* _BRIEF_: The line containing "This is a trial" marks the end: quote every line from the start of the records below through it, word for word.

__________________________________________________

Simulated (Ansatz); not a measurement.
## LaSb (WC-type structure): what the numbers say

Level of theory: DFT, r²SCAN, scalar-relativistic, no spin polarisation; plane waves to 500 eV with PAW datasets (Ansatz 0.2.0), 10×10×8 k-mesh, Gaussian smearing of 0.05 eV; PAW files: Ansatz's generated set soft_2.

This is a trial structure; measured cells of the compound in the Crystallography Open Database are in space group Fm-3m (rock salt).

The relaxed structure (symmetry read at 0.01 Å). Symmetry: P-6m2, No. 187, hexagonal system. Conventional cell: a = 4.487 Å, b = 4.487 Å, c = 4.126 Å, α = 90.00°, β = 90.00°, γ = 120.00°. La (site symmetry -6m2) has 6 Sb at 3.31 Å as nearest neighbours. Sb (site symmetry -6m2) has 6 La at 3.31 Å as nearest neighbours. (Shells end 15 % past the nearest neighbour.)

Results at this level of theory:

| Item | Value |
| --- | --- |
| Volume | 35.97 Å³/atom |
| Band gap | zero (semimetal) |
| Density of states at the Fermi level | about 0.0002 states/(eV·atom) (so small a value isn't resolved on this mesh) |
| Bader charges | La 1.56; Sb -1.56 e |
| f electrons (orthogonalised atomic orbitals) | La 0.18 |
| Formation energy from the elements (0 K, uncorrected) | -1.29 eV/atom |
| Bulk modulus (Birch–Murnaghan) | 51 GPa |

__________________________________________________

* _ANSWER AREA_:
Simulated (Ansatz); not a measurement.
## LaSb (WC-type structure): what the numbers say

Level of theory: DFT, r²SCAN, scalar-relativistic, no spin polarisation; plane waves to 500 eV with PAW datasets (Ansatz 0.2.0), 10×10×8 k-mesh, Gaussian smearing of 0.05 eV; PAW files: Ansatz's generated set soft_2.

This is a trial structure; measured cells of the compound in the Crystallography Open Database are in space group Fm-3m (rock salt).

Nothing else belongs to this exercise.